* _WORK ORDER_: Restate the listing in full, keeping every word as it is.

==== GIVEN RECORDS

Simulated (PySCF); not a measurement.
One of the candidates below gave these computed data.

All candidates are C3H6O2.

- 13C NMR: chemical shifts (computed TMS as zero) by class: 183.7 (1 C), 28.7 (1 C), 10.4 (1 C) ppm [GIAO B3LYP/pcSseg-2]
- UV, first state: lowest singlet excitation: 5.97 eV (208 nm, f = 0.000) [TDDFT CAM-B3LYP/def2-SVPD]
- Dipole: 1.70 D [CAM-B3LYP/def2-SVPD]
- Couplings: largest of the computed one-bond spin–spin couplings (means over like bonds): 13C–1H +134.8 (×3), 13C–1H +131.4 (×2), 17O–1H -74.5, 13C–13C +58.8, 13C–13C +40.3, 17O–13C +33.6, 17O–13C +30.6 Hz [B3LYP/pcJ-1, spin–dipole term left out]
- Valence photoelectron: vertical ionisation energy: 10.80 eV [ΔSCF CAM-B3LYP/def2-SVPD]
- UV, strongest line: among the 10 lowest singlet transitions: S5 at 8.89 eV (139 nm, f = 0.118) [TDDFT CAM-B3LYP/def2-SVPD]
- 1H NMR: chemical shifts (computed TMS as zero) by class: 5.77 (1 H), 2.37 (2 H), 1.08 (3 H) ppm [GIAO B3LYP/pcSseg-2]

========

* _REPLY_:
Simulated (PySCF); not a measurement.
One of the candidates below gave these computed data.

All candidates are C3H6O2.

- 13C NMR: chemical shifts (computed TMS as zero) by class: 183.7 (1 C), 28.7 (1 C), 10.4 (1 C) ppm [GIAO B3LYP/pcSseg-2]
- UV, first state: lowest singlet excitation: 5.97 eV (208 nm, f = 0.000) [TDDFT CAM-B3LYP/def2-SVPD]
- Dipole: 1.70 D [CAM-B3LYP/def2-SVPD]
- Couplings: largest of the computed one-bond spin–spin couplings (means over like bonds): 13C–1H +134.8 (×3), 13C–1H +131.4 (×2), 17O–1H -74.5, 13C–13C +58.8, 13C–13C +40.3, 17O–13C +33.6, 17O–13C +30.6 Hz [B3LYP/pcJ-1, spin–dipole term left out]
- Valence photoelectron: vertical ionisation energy: 10.80 eV [ΔSCF CAM-B3LYP/def2-SVPD]
- UV, strongest line: among the 10 lowest singlet transitions: S5 at 8.89 eV (139 nm, f = 0.118) [TDDFT CAM-B3LYP/def2-SVPD]
- 1H NMR: chemical shifts (computed TMS as zero) by class: 5.77 (1 H), 2.37 (2 H), 1.08 (3 H) ppm [GIAO B3LYP/pcSseg-2]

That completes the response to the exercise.